### WORK ORDER:
Output each line of the data word for word, from the first through the line that holds "# Point defect: H interstitial in ZnSnO3", and leave off whatever follows.

════════════════

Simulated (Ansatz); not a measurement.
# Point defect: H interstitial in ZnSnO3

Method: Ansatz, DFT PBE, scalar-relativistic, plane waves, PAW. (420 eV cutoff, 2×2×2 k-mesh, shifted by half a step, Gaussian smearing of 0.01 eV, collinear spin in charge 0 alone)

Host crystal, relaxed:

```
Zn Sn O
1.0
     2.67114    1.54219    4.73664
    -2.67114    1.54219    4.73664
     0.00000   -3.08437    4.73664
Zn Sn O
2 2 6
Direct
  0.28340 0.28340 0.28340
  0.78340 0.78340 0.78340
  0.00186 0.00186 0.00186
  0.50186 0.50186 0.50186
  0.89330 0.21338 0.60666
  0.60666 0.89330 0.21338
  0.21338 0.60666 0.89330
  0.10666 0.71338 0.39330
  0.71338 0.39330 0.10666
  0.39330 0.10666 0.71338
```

════════════════

### ANSWER AREA:
Simulated (Ansatz); not a measurement.
# Point defect: H interstitial in ZnSnO3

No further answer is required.